Starting with the line that contains "TlBr, cubic, space" and stopping after the line that contains "The uppermost 1", copy the entries below exactly. Include nothing else.

---*---
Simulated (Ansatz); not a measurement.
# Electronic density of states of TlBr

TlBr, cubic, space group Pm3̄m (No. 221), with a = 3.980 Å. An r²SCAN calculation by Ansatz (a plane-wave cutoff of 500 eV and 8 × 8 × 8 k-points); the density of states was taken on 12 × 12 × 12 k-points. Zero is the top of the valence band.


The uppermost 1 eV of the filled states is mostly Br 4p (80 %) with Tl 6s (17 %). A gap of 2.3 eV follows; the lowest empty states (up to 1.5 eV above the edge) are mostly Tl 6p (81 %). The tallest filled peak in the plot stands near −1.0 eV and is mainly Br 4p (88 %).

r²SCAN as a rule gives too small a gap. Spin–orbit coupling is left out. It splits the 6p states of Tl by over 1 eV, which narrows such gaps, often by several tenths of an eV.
---*---

● **EXERCISE SOLUTION**
TlBr, cubic, space group Pm3̄m (No. 221), with a = 3.980 Å. An r²SCAN calculation by Ansatz (a plane-wave cutoff of 500 eV and 8 × 8 × 8 k-points); the density of states was taken on 12 × 12 × 12 k-points. Zero is the top of the valence band.


The uppermost 1 eV of the filled states is mostly Br 4p (80 %) with Tl 6s (17 %). A gap of 2.3 eV follows; the lowest empty states (up to 1.5 eV above the edge) are mostly Tl 6p (81 %). The tallest filled peak in the plot stands near −1.0 eV and is mainly Br 4p (88 %).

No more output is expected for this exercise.